ASSIGNED TASK
Starting at the first line of the entries below, output every line exactly, up to and including the line with "LiZrN. Isosurface of".

┌──

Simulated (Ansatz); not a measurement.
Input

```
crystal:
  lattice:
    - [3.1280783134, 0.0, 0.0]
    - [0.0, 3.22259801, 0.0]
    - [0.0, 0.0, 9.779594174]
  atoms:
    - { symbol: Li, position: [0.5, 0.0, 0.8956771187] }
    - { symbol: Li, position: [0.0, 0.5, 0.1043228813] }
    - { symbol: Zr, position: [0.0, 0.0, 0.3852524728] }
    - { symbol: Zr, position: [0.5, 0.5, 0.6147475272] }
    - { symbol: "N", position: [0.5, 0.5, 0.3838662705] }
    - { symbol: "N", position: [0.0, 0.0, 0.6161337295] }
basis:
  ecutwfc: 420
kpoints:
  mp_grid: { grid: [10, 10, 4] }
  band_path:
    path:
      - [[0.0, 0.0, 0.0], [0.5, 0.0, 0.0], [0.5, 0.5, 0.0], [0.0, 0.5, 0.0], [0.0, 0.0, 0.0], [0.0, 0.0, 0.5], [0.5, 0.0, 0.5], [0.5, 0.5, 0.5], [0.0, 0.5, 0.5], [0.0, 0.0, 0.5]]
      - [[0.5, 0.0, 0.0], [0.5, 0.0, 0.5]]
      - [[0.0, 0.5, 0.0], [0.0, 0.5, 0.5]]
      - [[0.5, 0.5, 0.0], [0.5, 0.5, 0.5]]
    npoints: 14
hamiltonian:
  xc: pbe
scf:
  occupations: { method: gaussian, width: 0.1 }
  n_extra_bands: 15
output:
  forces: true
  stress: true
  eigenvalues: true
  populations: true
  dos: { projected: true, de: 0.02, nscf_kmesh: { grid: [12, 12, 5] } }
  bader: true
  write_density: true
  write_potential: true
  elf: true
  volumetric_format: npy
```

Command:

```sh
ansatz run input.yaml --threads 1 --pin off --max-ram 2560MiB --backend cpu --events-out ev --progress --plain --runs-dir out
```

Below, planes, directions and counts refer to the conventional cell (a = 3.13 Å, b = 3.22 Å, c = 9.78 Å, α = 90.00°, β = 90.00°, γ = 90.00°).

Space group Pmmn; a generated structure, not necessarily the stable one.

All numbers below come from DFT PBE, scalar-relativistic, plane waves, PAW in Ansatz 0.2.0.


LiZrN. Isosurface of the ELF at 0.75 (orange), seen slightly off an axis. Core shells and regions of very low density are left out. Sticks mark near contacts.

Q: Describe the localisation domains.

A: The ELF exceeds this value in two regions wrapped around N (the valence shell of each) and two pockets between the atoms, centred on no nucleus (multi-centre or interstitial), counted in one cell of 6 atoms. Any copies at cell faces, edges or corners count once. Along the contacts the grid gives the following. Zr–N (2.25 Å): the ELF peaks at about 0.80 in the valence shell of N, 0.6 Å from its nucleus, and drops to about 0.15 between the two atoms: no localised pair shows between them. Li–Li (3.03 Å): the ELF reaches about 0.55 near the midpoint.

└──

SOLUTION
Simulated (Ansatz); not a measurement.
Input

```
crystal:
  lattice:
    - [3.1280783134, 0.0, 0.0]
    - [0.0, 3.22259801, 0.0]
    - [0.0, 0.0, 9.779594174]
  atoms:
    - { symbol: Li, position: [0.5, 0.0, 0.8956771187] }
    - { symbol: Li, position: [0.0, 0.5, 0.1043228813] }
    - { symbol: Zr, position: [0.0, 0.0, 0.3852524728] }
    - { symbol: Zr, position: [0.5, 0.5, 0.6147475272] }
    - { symbol: "N", position: [0.5, 0.5, 0.3838662705] }
    - { symbol: "N", position: [0.0, 0.0, 0.6161337295] }
basis:
  ecutwfc: 420
kpoints:
  mp_grid: { grid: [10, 10, 4] }
  band_path:
    path:
      - [[0.0, 0.0, 0.0], [0.5, 0.0, 0.0], [0.5, 0.5, 0.0], [0.0, 0.5, 0.0], [0.0, 0.0, 0.0], [0.0, 0.0, 0.5], [0.5, 0.0, 0.5], [0.5, 0.5, 0.5], [0.0, 0.5, 0.5], [0.0, 0.0, 0.5]]
      - [[0.5, 0.0, 0.0], [0.5, 0.0, 0.5]]
      - [[0.0, 0.5, 0.0], [0.0, 0.5, 0.5]]
      - [[0.5, 0.5, 0.0], [0.5, 0.5, 0.5]]
    npoints: 14
hamiltonian:
  xc: pbe
scf:
  occupations: { method: gaussian, width: 0.1 }
  n_extra_bands: 15
output:
  forces: true
  stress: true
  eigenvalues: true
  populations: true
  dos: { projected: true, de: 0.02, nscf_kmesh: { grid: [12, 12, 5] } }
  bader: true
  write_density: true
  write_potential: true
  elf: true
  volumetric_format: npy
```

Command:

```sh
ansatz run input.yaml --threads 1 --pin off --max-ram 2560MiB --backend cpu --events-out ev --progress --plain --runs-dir out
```

Below, planes, directions and counts refer to the conventional cell (a = 3.13 Å, b = 3.22 Å, c = 9.78 Å, α = 90.00°, β = 90.00°, γ = 90.00°).

Space group Pmmn; a generated structure, not necessarily the stable one.

All numbers below come from DFT PBE, scalar-relativistic, plane waves, PAW in Ansatz 0.2.0.


LiZrN. Isosurface of the ELF at 0.75 (orange), seen slightly off an axis. Core shells and regions of very low density are left out. Sticks mark near contacts.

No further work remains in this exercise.